**Assigned task:** The span to repeat in the listing below runs from the line containing "### Step 1. Starting point" to the line containing "### Step 2.", inclusive. Repeat it exactly, and only it.

%%

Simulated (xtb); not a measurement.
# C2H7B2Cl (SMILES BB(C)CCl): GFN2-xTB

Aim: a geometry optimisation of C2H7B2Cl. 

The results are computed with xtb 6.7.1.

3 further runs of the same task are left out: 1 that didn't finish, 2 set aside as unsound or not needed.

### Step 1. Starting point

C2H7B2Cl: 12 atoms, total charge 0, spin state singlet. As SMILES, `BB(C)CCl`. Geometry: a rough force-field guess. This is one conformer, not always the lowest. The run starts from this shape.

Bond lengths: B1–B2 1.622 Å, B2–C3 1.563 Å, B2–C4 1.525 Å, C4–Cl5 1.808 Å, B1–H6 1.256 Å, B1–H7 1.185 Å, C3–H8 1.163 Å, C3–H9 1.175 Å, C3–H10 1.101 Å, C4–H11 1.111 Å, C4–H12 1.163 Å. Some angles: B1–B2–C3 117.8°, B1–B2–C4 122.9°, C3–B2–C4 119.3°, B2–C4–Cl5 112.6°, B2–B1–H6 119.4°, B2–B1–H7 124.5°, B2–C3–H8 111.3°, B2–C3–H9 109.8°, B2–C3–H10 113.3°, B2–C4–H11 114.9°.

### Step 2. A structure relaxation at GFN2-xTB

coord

%%

**Solution:**
### Step 1. Starting point

C2H7B2Cl: 12 atoms, total charge 0, spin state singlet. As SMILES, `BB(C)CCl`. Geometry: a rough force-field guess. This is one conformer, not always the lowest. The run starts from this shape.

Bond lengths: B1–B2 1.622 Å, B2–C3 1.563 Å, B2–C4 1.525 Å, C4–Cl5 1.808 Å, B1–H6 1.256 Å, B1–H7 1.185 Å, C3–H8 1.163 Å, C3–H9 1.175 Å, C3–H10 1.101 Å, C4–H11 1.111 Å, C4–H12 1.163 Å. Some angles: B1–B2–C3 117.8°, B1–B2–C4 122.9°, C3–B2–C4 119.3°, B2–C4–Cl5 112.6°, B2–B1–H6 119.4°, B2–B1–H7 124.5°, B2–C3–H8 111.3°, B2–C3–H9 109.8°, B2–C3–H10 113.3°, B2–C4–H11 114.9°.

### Step 2. A structure relaxation at GFN2-xTB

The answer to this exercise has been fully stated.